Source material
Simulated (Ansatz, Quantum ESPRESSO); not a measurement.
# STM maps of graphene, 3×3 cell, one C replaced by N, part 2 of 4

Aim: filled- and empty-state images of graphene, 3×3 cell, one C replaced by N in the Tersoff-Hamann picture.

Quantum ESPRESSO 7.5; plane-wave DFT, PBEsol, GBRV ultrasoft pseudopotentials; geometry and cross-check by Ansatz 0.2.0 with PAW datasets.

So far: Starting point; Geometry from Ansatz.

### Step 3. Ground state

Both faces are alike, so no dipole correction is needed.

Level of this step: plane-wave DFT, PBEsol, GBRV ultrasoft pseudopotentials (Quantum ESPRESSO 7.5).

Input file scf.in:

Work task
Copy out the material in full, exactly as it reads.

Task solution
Simulated (Ansatz, Quantum ESPRESSO); not a measurement.
# STM maps of graphene, 3×3 cell, one C replaced by N, part 2 of 4

Aim: filled- and empty-state images of graphene, 3×3 cell, one C replaced by N in the Tersoff-Hamann picture.

Quantum ESPRESSO 7.5; plane-wave DFT, PBEsol, GBRV ultrasoft pseudopotentials; geometry and cross-check by Ansatz 0.2.0 with PAW datasets.

So far: Starting point; Geometry from Ansatz.

### Step 3. Ground state

Both faces are alike, so no dipole correction is needed.

Level of this step: plane-wave DFT, PBEsol, GBRV ultrasoft pseudopotentials (Quantum ESPRESSO 7.5).

Input file scf.in:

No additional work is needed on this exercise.